# WORK ITEM:
A line below contains "The largest change", and a later one contains "Without spin–orbit coupling". Repeat both, with every line between them, exactly.

[[ DATA SHOWN, beginning ]]
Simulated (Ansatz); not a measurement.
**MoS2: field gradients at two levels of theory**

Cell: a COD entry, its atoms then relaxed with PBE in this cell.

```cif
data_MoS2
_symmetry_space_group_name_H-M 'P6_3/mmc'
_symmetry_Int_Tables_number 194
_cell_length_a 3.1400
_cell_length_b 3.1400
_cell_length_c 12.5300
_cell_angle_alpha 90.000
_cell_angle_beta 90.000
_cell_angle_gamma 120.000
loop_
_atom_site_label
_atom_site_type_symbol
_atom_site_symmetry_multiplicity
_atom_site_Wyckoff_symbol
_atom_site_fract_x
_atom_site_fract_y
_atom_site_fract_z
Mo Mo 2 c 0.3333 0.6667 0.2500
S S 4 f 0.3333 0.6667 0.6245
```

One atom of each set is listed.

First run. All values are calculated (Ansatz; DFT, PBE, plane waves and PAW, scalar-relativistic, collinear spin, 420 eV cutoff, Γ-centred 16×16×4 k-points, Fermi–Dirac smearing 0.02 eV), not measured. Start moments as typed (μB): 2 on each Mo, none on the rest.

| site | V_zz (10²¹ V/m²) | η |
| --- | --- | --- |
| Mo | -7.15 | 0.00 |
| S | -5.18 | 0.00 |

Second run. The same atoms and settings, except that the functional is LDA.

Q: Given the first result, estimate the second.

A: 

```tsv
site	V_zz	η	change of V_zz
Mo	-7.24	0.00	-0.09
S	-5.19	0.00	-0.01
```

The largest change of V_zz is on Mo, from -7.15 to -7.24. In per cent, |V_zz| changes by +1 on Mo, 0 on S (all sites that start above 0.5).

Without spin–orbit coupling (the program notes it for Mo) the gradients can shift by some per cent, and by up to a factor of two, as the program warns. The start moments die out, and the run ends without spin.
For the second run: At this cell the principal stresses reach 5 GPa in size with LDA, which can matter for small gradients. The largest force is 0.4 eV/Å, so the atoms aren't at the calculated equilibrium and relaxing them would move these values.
[[ DATA SHOWN, end ]]

# SOLUTION:
The largest change of V_zz is on Mo, from -7.15 to -7.24. In per cent, |V_zz| changes by +1 on Mo, 0 on S (all sites that start above 0.5).

Without spin–orbit coupling (the program notes it for Mo) the gradients can shift by some per cent, and by up to a factor of two, as the program warns. The start moments die out, and the run ends without spin.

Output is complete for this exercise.